--- START ---

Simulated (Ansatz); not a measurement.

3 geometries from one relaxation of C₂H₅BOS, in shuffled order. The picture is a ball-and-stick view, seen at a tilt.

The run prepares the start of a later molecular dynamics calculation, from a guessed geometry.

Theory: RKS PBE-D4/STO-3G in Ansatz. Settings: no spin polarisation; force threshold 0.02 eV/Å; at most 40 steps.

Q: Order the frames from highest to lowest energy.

--- END ---

### Brief
Retype all the records, matching them exactly.

### Answer section
Simulated (Ansatz); not a measurement.

3 geometries from one relaxation of C₂H₅BOS, in shuffled order. The picture is a ball-and-stick view, seen at a tilt.

The run prepares the start of a later molecular dynamics calculation, from a guessed geometry.

Theory: RKS PBE-D4/STO-3G in Ansatz. Settings: no spin polarisation; force threshold 0.02 eV/Å; at most 40 steps.

Q: Order the frames from highest to lowest energy.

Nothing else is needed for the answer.